EXCERPTED DATA —
------------------------------------------------------------------------
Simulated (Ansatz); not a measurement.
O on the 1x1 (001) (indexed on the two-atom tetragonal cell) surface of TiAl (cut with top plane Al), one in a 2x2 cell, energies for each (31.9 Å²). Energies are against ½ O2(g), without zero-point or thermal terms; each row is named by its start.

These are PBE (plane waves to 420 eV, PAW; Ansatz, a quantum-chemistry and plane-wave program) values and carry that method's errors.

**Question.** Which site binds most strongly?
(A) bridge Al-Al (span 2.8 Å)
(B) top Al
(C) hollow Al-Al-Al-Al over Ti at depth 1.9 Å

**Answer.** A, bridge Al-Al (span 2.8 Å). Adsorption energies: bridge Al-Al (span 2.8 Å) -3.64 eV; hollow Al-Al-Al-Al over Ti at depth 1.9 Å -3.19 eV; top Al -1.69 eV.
------------------------------------------------------------------------

WORK REQUEST — Please write the entries out again exactly as they stand.

RESPONSE —
Simulated (Ansatz); not a measurement.
O on the 1x1 (001) (indexed on the two-atom tetragonal cell) surface of TiAl (cut with top plane Al), one in a 2x2 cell, energies for each (31.9 Å²). Energies are against ½ O2(g), without zero-point or thermal terms; each row is named by its start.

These are PBE (plane waves to 420 eV, PAW; Ansatz, a quantum-chemistry and plane-wave program) values and carry that method's errors.

**Question.** Which site binds most strongly?
(A) bridge Al-Al (span 2.8 Å)
(B) top Al
(C) hollow Al-Al-Al-Al over Ti at depth 1.9 Å

**Answer.** A, bridge Al-Al (span 2.8 Å). Adsorption energies: bridge Al-Al (span 2.8 Å) -3.64 eV; hollow Al-Al-Al-Al over Ti at depth 1.9 Å -3.19 eV; top Al -1.69 eV.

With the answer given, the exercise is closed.